DATA FOR ANALYSIS:
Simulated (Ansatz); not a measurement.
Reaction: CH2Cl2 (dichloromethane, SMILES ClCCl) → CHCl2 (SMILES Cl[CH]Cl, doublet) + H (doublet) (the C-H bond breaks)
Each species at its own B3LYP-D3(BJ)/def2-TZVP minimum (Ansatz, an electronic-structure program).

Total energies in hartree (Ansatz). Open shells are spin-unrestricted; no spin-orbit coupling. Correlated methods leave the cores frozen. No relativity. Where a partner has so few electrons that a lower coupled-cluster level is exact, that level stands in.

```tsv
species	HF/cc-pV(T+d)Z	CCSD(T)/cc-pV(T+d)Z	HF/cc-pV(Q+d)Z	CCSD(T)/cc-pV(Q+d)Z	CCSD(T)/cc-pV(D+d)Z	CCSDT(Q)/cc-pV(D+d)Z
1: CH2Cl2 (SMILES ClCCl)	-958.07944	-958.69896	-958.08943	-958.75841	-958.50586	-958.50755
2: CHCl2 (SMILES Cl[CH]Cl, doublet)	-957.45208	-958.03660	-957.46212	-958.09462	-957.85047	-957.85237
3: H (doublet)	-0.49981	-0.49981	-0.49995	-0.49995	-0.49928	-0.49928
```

WORK TASK:
Send back all of the material exactly as given.

RESPONSE AREA:
Simulated (Ansatz); not a measurement.
Reaction: CH2Cl2 (dichloromethane, SMILES ClCCl) → CHCl2 (SMILES Cl[CH]Cl, doublet) + H (doublet) (the C-H bond breaks)
Each species at its own B3LYP-D3(BJ)/def2-TZVP minimum (Ansatz, an electronic-structure program).

Total energies in hartree (Ansatz). Open shells are spin-unrestricted; no spin-orbit coupling. Correlated methods leave the cores frozen. No relativity. Where a partner has so few electrons that a lower coupled-cluster level is exact, that level stands in.

```tsv
species	HF/cc-pV(T+d)Z	CCSD(T)/cc-pV(T+d)Z	HF/cc-pV(Q+d)Z	CCSD(T)/cc-pV(Q+d)Z	CCSD(T)/cc-pV(D+d)Z	CCSDT(Q)/cc-pV(D+d)Z
1: CH2Cl2 (SMILES ClCCl)	-958.07944	-958.69896	-958.08943	-958.75841	-958.50586	-958.50755
2: CHCl2 (SMILES Cl[CH]Cl, doublet)	-957.45208	-958.03660	-957.46212	-958.09462	-957.85047	-957.85237
3: H (doublet)	-0.49981	-0.49981	-0.49995	-0.49995	-0.49928	-0.49928
```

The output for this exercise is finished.